......
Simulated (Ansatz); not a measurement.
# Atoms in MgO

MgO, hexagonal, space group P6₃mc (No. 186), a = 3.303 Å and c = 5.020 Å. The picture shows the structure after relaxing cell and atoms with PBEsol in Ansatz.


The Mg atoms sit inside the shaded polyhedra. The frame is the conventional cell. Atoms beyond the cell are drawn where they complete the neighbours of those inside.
......

[REQUIREMENT]
All entries are to be returned word for word.

[TASK RESPONSE]
Simulated (Ansatz); not a measurement.
# Atoms in MgO

MgO, hexagonal, space group P6₃mc (No. 186), a = 3.303 Å and c = 5.020 Å. The picture shows the structure after relaxing cell and atoms with PBEsol in Ansatz.


The Mg atoms sit inside the shaded polyhedra. The frame is the conventional cell. Atoms beyond the cell are drawn where they complete the neighbours of those inside.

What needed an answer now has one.